Activity:
Copy verbatim the material from its first line to the line that holds "- Free energy: -30185.3800", including that line.

Data section:
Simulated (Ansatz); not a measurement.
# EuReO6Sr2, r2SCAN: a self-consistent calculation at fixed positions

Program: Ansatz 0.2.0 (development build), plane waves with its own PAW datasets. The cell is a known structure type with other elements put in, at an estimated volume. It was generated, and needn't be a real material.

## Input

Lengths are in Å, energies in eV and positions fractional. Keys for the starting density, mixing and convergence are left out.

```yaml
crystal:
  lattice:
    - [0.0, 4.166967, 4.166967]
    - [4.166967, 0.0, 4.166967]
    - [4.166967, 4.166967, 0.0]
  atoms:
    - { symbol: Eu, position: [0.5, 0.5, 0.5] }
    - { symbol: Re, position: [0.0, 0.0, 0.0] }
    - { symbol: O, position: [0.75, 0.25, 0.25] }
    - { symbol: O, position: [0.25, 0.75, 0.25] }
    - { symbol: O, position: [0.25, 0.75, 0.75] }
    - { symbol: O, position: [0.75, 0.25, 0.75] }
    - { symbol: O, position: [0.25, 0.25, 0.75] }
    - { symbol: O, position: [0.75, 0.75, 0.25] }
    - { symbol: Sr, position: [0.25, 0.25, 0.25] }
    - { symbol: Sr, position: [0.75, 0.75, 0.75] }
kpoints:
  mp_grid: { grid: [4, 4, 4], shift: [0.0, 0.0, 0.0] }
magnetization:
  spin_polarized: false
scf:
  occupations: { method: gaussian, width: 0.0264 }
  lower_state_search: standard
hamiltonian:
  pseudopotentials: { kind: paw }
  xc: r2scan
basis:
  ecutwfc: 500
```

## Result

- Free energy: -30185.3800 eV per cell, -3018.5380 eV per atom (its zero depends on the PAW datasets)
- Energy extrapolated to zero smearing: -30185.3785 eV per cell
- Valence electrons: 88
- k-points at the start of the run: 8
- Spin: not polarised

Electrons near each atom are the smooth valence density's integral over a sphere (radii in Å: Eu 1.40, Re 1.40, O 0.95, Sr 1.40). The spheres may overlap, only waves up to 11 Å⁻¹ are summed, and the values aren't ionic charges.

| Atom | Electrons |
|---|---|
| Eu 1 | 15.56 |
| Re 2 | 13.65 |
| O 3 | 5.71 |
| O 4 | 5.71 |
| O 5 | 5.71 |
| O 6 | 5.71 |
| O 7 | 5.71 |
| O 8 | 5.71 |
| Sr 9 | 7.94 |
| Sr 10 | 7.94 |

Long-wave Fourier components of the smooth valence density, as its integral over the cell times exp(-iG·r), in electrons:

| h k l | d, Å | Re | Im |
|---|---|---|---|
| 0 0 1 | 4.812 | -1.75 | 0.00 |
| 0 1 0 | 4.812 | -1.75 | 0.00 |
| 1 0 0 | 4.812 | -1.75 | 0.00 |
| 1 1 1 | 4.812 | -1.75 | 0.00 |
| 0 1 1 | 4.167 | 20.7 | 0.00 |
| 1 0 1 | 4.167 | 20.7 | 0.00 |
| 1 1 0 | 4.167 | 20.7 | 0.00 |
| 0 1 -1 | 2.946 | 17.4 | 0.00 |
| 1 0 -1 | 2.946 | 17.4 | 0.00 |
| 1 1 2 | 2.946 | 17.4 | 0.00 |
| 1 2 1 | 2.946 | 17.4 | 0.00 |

Task result:
Simulated (Ansatz); not a measurement.
# EuReO6Sr2, r2SCAN: a self-consistent calculation at fixed positions

Program: Ansatz 0.2.0 (development build), plane waves with its own PAW datasets. The cell is a known structure type with other elements put in, at an estimated volume. It was generated, and needn't be a real material.

## Input

Lengths are in Å, energies in eV and positions fractional. Keys for the starting density, mixing and convergence are left out.

```yaml
crystal:
  lattice:
    - [0.0, 4.166967, 4.166967]
    - [4.166967, 0.0, 4.166967]
    - [4.166967, 4.166967, 0.0]
  atoms:
    - { symbol: Eu, position: [0.5, 0.5, 0.5] }
    - { symbol: Re, position: [0.0, 0.0, 0.0] }
    - { symbol: O, position: [0.75, 0.25, 0.25] }
    - { symbol: O, position: [0.25, 0.75, 0.25] }
    - { symbol: O, position: [0.25, 0.75, 0.75] }
    - { symbol: O, position: [0.75, 0.25, 0.75] }
    - { symbol: O, position: [0.25, 0.25, 0.75] }
    - { symbol: O, position: [0.75, 0.75, 0.25] }
    - { symbol: Sr, position: [0.25, 0.25, 0.25] }
    - { symbol: Sr, position: [0.75, 0.75, 0.75] }
kpoints:
  mp_grid: { grid: [4, 4, 4], shift: [0.0, 0.0, 0.0] }
magnetization:
  spin_polarized: false
scf:
  occupations: { method: gaussian, width: 0.0264 }
  lower_state_search: standard
hamiltonian:
  pseudopotentials: { kind: paw }
  xc: r2scan
basis:
  ecutwfc: 500
```

## Result

- Free energy: -30185.3800 eV per cell, -3018.5380 eV per atom (its zero depends on the PAW datasets)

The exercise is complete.